┄┄┄┄┄┄┄┄┄┄┄┄┄┄┄┄┄┄┄┄
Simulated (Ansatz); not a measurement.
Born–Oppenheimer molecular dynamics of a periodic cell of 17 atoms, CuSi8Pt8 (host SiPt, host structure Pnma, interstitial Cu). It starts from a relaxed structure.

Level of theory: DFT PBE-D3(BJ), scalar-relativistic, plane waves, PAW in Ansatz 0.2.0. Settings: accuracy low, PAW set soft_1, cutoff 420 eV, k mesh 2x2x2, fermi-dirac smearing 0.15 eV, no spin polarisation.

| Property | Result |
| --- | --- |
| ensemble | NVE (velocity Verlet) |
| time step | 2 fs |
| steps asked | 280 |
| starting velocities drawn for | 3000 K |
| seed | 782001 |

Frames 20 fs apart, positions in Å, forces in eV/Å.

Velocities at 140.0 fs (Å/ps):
┄┄┄┄┄┄┄┄┄┄┄┄┄┄┄┄┄┄┄┄

## TASK ITEM
Without omitting anything, reproduce the whole of the data.

## RESPONSE AREA
Simulated (Ansatz); not a measurement.
Born–Oppenheimer molecular dynamics of a periodic cell of 17 atoms, CuSi8Pt8 (host SiPt, host structure Pnma, interstitial Cu). It starts from a relaxed structure.

Level of theory: DFT PBE-D3(BJ), scalar-relativistic, plane waves, PAW in Ansatz 0.2.0. Settings: accuracy low, PAW set soft_1, cutoff 420 eV, k mesh 2x2x2, fermi-dirac smearing 0.15 eV, no spin polarisation.

| Property | Result |
| --- | --- |
| ensemble | NVE (velocity Verlet) |
| time step | 2 fs |
| steps asked | 280 |
| starting velocities drawn for | 3000 K |
| seed | 782001 |

Frames 20 fs apart, positions in Å, forces in eV/Å.

Velocities at 140.0 fs (Å/ps):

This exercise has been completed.